-- Data records follows --

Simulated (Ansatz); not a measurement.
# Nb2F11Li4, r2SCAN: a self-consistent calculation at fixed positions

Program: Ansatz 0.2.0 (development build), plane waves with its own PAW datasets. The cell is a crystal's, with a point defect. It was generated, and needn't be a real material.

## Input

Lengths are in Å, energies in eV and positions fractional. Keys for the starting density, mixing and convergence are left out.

-- Data records concluded --

• [Required action]: Everything in the material above from the line that has "# Nb2F11Li4, r2SCAN: a" through the line that has "Program: Ansatz 0.2.0" must be duplicated exactly, with no other lines given.

• [Exercise response]:
# Nb2F11Li4, r2SCAN: a self-consistent calculation at fixed positions

Program: Ansatz 0.2.0 (development build), plane waves with its own PAW datasets. The cell is a crystal's, with a point defect. It was generated, and needn't be a real material.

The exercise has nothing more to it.